Activity
Print every one of the records verbatim, omitting nothing.

*** Listed records Section Begins ***
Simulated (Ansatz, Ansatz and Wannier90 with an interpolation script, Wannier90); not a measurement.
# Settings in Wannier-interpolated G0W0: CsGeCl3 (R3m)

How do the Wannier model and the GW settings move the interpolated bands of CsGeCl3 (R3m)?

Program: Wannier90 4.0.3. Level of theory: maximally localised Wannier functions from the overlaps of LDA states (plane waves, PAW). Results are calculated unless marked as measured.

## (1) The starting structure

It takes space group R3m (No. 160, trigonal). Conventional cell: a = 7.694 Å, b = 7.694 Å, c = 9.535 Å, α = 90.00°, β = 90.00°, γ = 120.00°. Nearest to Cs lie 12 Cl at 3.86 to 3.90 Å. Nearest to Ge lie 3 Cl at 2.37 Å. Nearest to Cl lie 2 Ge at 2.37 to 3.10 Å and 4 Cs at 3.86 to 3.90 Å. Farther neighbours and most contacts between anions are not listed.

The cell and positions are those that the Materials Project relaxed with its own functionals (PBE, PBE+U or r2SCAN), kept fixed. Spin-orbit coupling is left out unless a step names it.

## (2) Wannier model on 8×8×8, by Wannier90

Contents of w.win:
*** Listed records Section Ends ***

Response
Simulated (Ansatz, Ansatz and Wannier90 with an interpolation script, Wannier90); not a measurement.
# Settings in Wannier-interpolated G0W0: CsGeCl3 (R3m)

How do the Wannier model and the GW settings move the interpolated bands of CsGeCl3 (R3m)?

Program: Wannier90 4.0.3. Level of theory: maximally localised Wannier functions from the overlaps of LDA states (plane waves, PAW). Results are calculated unless marked as measured.

## (1) The starting structure

It takes space group R3m (No. 160, trigonal). Conventional cell: a = 7.694 Å, b = 7.694 Å, c = 9.535 Å, α = 90.00°, β = 90.00°, γ = 120.00°. Nearest to Cs lie 12 Cl at 3.86 to 3.90 Å. Nearest to Ge lie 3 Cl at 2.37 Å. Nearest to Cl lie 2 Ge at 2.37 to 3.10 Å and 4 Cs at 3.86 to 3.90 Å. Farther neighbours and most contacts between anions are not listed.

The cell and positions are those that the Materials Project relaxed with its own functionals (PBE, PBE+U or r2SCAN), kept fixed. Spin-orbit coupling is left out unless a step names it.

## (2) Wannier model on 8×8×8, by Wannier90

Contents of w.win:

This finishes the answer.